▸ **Task item**
Write out every record below exactly as it appears.

════

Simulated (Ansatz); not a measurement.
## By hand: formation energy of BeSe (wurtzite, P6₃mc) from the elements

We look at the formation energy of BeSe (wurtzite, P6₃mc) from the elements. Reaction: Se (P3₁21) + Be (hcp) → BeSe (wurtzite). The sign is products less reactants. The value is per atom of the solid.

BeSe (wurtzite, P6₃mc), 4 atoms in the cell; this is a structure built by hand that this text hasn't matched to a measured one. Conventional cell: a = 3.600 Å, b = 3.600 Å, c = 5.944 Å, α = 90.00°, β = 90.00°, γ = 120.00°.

════

▸ **Written reply**
Simulated (Ansatz); not a measurement.
## By hand: formation energy of BeSe (wurtzite, P6₃mc) from the elements

We look at the formation energy of BeSe (wurtzite, P6₃mc) from the elements. Reaction: Se (P3₁21) + Be (hcp) → BeSe (wurtzite). The sign is products less reactants. The value is per atom of the solid.

BeSe (wurtzite, P6₃mc), 4 atoms in the cell; this is a structure built by hand that this text hasn't matched to a measured one. Conventional cell: a = 3.600 Å, b = 3.600 Å, c = 5.944 Å, α = 90.00°, β = 90.00°, γ = 120.00°.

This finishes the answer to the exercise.